##############################
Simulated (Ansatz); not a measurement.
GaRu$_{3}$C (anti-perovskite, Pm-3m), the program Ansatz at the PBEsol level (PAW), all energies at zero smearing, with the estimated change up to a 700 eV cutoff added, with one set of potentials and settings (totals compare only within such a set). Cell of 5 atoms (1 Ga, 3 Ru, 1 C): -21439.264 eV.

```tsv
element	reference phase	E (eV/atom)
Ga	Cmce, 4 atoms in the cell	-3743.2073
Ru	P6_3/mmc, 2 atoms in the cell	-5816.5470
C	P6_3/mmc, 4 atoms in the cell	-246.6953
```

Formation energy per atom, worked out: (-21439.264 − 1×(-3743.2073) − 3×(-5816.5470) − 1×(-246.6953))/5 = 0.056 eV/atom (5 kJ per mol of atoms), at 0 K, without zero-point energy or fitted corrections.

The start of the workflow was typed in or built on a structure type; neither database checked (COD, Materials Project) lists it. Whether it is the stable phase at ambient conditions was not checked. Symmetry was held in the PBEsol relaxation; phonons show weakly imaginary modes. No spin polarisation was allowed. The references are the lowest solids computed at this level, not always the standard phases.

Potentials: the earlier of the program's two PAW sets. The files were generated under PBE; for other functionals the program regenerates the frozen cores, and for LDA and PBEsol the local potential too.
##############################

■ Work request
From the data above, output only the lines between the line containing "C): -21439.264 eV." and the line containing "The start of", inclusive, exactly as written.

■ Your solution
GaRu$_{3}$C (anti-perovskite, Pm-3m), the program Ansatz at the PBEsol level (PAW), all energies at zero smearing, with the estimated change up to a 700 eV cutoff added, with one set of potentials and settings (totals compare only within such a set). Cell of 5 atoms (1 Ga, 3 Ru, 1 C): -21439.264 eV.

```tsv
element	reference phase	E (eV/atom)
Ga	Cmce, 4 atoms in the cell	-3743.2073
Ru	P6_3/mmc, 2 atoms in the cell	-5816.5470
C	P6_3/mmc, 4 atoms in the cell	-246.6953
```

Formation energy per atom, worked out: (-21439.264 − 1×(-3743.2073) − 3×(-5816.5470) − 1×(-246.6953))/5 = 0.056 eV/atom (5 kJ per mol of atoms), at 0 K, without zero-point energy or fitted corrections.

The start of the workflow was typed in or built on a structure type; neither database checked (COD, Materials Project) lists it. Whether it is the stable phase at ambient conditions was not checked. Symmetry was held in the PBEsol relaxation; phonons show weakly imaginary modes. No spin polarisation was allowed. The references are the lowest solids computed at this level, not always the standard phases.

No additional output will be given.